▸ **WORK INSTRUCTION**
Return the data below exactly, stopping after the line with "1 | 4.459 | -1.21 | 1.21 |".

▸ **RAW DATA**
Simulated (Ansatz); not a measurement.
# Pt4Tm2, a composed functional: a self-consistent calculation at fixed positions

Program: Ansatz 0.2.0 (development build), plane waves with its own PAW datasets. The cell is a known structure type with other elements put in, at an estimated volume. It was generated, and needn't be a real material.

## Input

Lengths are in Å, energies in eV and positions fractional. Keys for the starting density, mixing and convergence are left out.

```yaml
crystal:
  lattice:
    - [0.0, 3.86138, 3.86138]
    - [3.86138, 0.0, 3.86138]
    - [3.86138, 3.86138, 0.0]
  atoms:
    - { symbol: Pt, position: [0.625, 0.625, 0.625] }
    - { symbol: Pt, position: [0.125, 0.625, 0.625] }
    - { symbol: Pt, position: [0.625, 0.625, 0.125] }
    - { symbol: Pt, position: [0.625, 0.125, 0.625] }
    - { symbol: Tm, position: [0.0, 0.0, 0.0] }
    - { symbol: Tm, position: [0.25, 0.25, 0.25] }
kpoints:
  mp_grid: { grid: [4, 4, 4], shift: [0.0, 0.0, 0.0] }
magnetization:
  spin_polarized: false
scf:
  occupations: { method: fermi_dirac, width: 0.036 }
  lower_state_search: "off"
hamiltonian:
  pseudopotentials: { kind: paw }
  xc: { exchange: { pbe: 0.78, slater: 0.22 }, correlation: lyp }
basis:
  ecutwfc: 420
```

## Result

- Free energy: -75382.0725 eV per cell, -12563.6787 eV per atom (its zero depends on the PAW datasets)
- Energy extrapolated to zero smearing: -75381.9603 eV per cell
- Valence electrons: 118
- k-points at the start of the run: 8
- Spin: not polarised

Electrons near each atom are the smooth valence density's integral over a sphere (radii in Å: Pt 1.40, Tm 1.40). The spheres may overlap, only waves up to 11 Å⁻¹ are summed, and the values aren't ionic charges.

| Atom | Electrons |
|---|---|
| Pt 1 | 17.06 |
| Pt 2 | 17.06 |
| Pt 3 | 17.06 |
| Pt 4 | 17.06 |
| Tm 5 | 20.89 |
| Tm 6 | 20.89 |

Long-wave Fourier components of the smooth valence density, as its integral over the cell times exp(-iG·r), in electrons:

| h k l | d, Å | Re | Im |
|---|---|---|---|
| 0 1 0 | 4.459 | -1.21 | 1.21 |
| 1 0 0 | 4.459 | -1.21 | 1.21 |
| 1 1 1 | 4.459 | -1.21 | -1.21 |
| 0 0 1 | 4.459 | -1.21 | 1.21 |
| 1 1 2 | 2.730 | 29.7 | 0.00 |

▸ **RESPONSE**
Simulated (Ansatz); not a measurement.
# Pt4Tm2, a composed functional: a self-consistent calculation at fixed positions

Program: Ansatz 0.2.0 (development build), plane waves with its own PAW datasets. The cell is a known structure type with other elements put in, at an estimated volume. It was generated, and needn't be a real material.

## Input

Lengths are in Å, energies in eV and positions fractional. Keys for the starting density, mixing and convergence are left out.

```yaml
crystal:
  lattice:
    - [0.0, 3.86138, 3.86138]
    - [3.86138, 0.0, 3.86138]
    - [3.86138, 3.86138, 0.0]
  atoms:
    - { symbol: Pt, position: [0.625, 0.625, 0.625] }
    - { symbol: Pt, position: [0.125, 0.625, 0.625] }
    - { symbol: Pt, position: [0.625, 0.625, 0.125] }
    - { symbol: Pt, position: [0.625, 0.125, 0.625] }
    - { symbol: Tm, position: [0.0, 0.0, 0.0] }
    - { symbol: Tm, position: [0.25, 0.25, 0.25] }
kpoints:
  mp_grid: { grid: [4, 4, 4], shift: [0.0, 0.0, 0.0] }
magnetization:
  spin_polarized: false
scf:
  occupations: { method: fermi_dirac, width: 0.036 }
  lower_state_search: "off"
hamiltonian:
  pseudopotentials: { kind: paw }
  xc: { exchange: { pbe: 0.78, slater: 0.22 }, correlation: lyp }
basis:
  ecutwfc: 420
```

## Result

- Free energy: -75382.0725 eV per cell, -12563.6787 eV per atom (its zero depends on the PAW datasets)
- Energy extrapolated to zero smearing: -75381.9603 eV per cell
- Valence electrons: 118
- k-points at the start of the run: 8
- Spin: not polarised

Electrons near each atom are the smooth valence density's integral over a sphere (radii in Å: Pt 1.40, Tm 1.40). The spheres may overlap, only waves up to 11 Å⁻¹ are summed, and the values aren't ionic charges.

| Atom | Electrons |
|---|---|
| Pt 1 | 17.06 |
| Pt 2 | 17.06 |
| Pt 3 | 17.06 |
| Pt 4 | 17.06 |
| Tm 5 | 20.89 |
| Tm 6 | 20.89 |

Long-wave Fourier components of the smooth valence density, as its integral over the cell times exp(-iG·r), in electrons:

| h k l | d, Å | Re | Im |
|---|---|---|---|
| 0 1 0 | 4.459 | -1.21 | 1.21 |
| 1 0 0 | 4.459 | -1.21 | 1.21 |
| 1 1 1 | 4.459 | -1.21 | -1.21 |
| 0 0 1 | 4.459 | -1.21 | 1.21 |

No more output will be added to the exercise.